SUPPLIED RECORDS:
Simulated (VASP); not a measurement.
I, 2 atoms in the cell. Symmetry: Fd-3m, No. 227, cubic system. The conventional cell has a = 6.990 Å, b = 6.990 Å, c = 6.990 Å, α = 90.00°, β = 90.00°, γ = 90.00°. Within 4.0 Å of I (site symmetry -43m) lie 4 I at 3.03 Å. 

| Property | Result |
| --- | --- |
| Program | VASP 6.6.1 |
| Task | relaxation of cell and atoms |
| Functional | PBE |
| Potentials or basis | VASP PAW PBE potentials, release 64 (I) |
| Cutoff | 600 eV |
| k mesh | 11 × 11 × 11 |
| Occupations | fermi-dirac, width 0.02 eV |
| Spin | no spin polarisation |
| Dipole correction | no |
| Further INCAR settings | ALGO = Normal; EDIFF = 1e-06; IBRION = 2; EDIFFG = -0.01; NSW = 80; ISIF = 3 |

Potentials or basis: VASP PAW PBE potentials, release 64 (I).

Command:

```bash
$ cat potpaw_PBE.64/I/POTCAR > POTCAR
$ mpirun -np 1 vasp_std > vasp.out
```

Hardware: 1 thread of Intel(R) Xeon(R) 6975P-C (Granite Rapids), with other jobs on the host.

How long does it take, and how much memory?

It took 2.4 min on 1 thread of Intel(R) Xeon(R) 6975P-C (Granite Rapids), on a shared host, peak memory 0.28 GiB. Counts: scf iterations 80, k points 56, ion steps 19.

EXERCISE: Line by line, transcribe all of the records exactly.

WRITTEN REPLY:
Simulated (VASP); not a measurement.
I, 2 atoms in the cell. Symmetry: Fd-3m, No. 227, cubic system. The conventional cell has a = 6.990 Å, b = 6.990 Å, c = 6.990 Å, α = 90.00°, β = 90.00°, γ = 90.00°. Within 4.0 Å of I (site symmetry -43m) lie 4 I at 3.03 Å. 

| Property | Result |
| --- | --- |
| Program | VASP 6.6.1 |
| Task | relaxation of cell and atoms |
| Functional | PBE |
| Potentials or basis | VASP PAW PBE potentials, release 64 (I) |
| Cutoff | 600 eV |
| k mesh | 11 × 11 × 11 |
| Occupations | fermi-dirac, width 0.02 eV |
| Spin | no spin polarisation |
| Dipole correction | no |
| Further INCAR settings | ALGO = Normal; EDIFF = 1e-06; IBRION = 2; EDIFFG = -0.01; NSW = 80; ISIF = 3 |

Potentials or basis: VASP PAW PBE potentials, release 64 (I).

Command:

```bash
$ cat potpaw_PBE.64/I/POTCAR > POTCAR
$ mpirun -np 1 vasp_std > vasp.out
```

Hardware: 1 thread of Intel(R) Xeon(R) 6975P-C (Granite Rapids), with other jobs on the host.

How long does it take, and how much memory?

It took 2.4 min on 1 thread of Intel(R) Xeon(R) 6975P-C (Granite Rapids), on a shared host, peak memory 0.28 GiB. Counts: scf iterations 80, k points 56, ion steps 19.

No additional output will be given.